* ACTION ITEM
How does the data below read from its first line through the line containing "spin multiplicity 1."? Print those lines exactly.

* DATA FOR REVIEW
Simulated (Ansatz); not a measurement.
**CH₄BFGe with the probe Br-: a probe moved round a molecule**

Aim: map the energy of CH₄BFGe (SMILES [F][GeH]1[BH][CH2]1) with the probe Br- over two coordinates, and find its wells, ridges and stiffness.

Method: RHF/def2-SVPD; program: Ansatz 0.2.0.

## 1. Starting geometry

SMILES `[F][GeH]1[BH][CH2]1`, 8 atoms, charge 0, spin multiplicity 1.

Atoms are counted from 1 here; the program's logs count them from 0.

* ANSWER SECTION
Simulated (Ansatz); not a measurement.
**CH₄BFGe with the probe Br-: a probe moved round a molecule**

Aim: map the energy of CH₄BFGe (SMILES [F][GeH]1[BH][CH2]1) with the probe Br- over two coordinates, and find its wells, ridges and stiffness.

Method: RHF/def2-SVPD; program: Ansatz 0.2.0.

## 1. Starting geometry

SMILES `[F][GeH]1[BH][CH2]1`, 8 atoms, charge 0, spin multiplicity 1.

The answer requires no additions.